* _Work order_: Write out again, please, the records below from the first line to the line holding "System: CuSe2O5, 2", inclusive, and nothing else.

* _Dataset entries_:
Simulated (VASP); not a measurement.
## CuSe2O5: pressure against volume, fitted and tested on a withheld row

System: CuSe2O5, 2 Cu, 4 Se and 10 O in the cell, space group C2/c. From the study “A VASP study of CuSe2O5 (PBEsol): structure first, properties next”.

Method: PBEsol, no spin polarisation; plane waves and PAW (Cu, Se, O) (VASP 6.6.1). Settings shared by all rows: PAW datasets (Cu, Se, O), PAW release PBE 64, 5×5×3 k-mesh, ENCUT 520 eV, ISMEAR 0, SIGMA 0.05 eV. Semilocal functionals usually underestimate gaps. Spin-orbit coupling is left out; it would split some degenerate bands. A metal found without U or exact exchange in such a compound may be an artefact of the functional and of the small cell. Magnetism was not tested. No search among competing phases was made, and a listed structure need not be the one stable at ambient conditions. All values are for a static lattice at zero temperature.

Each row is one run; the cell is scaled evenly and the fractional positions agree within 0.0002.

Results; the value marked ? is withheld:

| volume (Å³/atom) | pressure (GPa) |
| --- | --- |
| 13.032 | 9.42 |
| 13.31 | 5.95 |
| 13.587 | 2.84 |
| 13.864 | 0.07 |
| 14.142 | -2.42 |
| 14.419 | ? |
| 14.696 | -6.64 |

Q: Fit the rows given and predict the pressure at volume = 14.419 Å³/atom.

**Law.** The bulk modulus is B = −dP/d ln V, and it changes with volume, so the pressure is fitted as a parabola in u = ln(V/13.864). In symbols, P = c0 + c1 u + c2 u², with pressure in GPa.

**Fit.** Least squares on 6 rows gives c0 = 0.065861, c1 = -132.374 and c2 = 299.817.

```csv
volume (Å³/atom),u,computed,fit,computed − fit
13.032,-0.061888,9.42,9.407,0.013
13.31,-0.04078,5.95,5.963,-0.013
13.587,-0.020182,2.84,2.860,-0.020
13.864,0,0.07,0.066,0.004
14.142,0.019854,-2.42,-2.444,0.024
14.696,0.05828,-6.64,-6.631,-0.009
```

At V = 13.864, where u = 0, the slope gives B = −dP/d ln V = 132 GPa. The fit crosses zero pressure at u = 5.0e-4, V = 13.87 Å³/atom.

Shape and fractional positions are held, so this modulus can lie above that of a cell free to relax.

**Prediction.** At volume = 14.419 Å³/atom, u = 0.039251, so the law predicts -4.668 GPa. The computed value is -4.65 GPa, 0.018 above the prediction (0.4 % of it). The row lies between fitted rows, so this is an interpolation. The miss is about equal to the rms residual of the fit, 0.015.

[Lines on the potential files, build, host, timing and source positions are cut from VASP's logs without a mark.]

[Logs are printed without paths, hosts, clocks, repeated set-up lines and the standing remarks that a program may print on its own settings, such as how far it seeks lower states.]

* _Worked solution_:
Simulated (VASP); not a measurement.
## CuSe2O5: pressure against volume, fitted and tested on a withheld row

System: CuSe2O5, 2 Cu, 4 Se and 10 O in the cell, space group C2/c. From the study “A VASP study of CuSe2O5 (PBEsol): structure first, properties next”.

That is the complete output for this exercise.